Records shown:
━━━━

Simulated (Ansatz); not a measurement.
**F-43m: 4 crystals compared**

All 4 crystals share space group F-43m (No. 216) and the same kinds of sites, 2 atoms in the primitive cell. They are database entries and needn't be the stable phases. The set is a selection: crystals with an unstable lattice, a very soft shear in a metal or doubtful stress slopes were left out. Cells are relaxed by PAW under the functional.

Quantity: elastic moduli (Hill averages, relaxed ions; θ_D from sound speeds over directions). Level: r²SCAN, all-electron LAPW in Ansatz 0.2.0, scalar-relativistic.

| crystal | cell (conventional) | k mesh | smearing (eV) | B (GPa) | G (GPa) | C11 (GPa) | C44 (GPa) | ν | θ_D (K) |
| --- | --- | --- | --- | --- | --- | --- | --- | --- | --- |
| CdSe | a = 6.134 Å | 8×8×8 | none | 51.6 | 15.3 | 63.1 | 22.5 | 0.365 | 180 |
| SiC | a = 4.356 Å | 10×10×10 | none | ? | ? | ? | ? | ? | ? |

━━━━

Work instruction:
With no words changed, transcribe the records above.

Exercise answer:
Simulated (Ansatz); not a measurement.
**F-43m: 4 crystals compared**

All 4 crystals share space group F-43m (No. 216) and the same kinds of sites, 2 atoms in the primitive cell. They are database entries and needn't be the stable phases. The set is a selection: crystals with an unstable lattice, a very soft shear in a metal or doubtful stress slopes were left out. Cells are relaxed by PAW under the functional.

Quantity: elastic moduli (Hill averages, relaxed ions; θ_D from sound speeds over directions). Level: r²SCAN, all-electron LAPW in Ansatz 0.2.0, scalar-relativistic.

| crystal | cell (conventional) | k mesh | smearing (eV) | B (GPa) | G (GPa) | C11 (GPa) | C44 (GPa) | ν | θ_D (K) |
| --- | --- | --- | --- | --- | --- | --- | --- | --- | --- |
| CdSe | a = 6.134 Å | 8×8×8 | none | 51.6 | 15.3 | 63.1 | 22.5 | 0.365 | 180 |
| SiC | a = 4.356 Å | 10×10×10 | none | ? | ? | ? | ? | ? | ? |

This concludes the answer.